[Work task] A set of records appears below. Print them all, word for word.

[Dataset]
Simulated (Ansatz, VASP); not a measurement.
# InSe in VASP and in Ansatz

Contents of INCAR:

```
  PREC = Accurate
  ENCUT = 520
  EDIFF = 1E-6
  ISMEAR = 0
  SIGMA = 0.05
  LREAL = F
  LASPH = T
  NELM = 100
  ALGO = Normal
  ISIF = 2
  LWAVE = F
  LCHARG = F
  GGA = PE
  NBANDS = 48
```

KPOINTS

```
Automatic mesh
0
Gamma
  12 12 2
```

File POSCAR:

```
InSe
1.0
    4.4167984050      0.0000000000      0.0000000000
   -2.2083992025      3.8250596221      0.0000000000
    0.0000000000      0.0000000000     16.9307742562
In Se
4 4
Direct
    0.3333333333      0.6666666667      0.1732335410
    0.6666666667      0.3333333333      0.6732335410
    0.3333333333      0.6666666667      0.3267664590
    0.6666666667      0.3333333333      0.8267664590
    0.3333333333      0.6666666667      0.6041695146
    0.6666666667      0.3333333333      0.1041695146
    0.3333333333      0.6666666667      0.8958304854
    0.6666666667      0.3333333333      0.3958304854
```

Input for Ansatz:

[Answer space]
Simulated (Ansatz, VASP); not a measurement.
# InSe in VASP and in Ansatz

Contents of INCAR:

```
  PREC = Accurate
  ENCUT = 520
  EDIFF = 1E-6
  ISMEAR = 0
  SIGMA = 0.05
  LREAL = F
  LASPH = T
  NELM = 100
  ALGO = Normal
  ISIF = 2
  LWAVE = F
  LCHARG = F
  GGA = PE
  NBANDS = 48
```

KPOINTS

```
Automatic mesh
0
Gamma
  12 12 2
```

File POSCAR:

```
InSe
1.0
    4.4167984050      0.0000000000      0.0000000000
   -2.2083992025      3.8250596221      0.0000000000
    0.0000000000      0.0000000000     16.9307742562
In Se
4 4
Direct
    0.3333333333      0.6666666667      0.1732335410
    0.6666666667      0.3333333333      0.6732335410
    0.3333333333      0.6666666667      0.3267664590
    0.6666666667      0.3333333333      0.8267664590
    0.3333333333      0.6666666667      0.6041695146
    0.6666666667      0.3333333333      0.1041695146
    0.3333333333      0.6666666667      0.8958304854
    0.6666666667      0.3333333333      0.3958304854
```

Input for Ansatz:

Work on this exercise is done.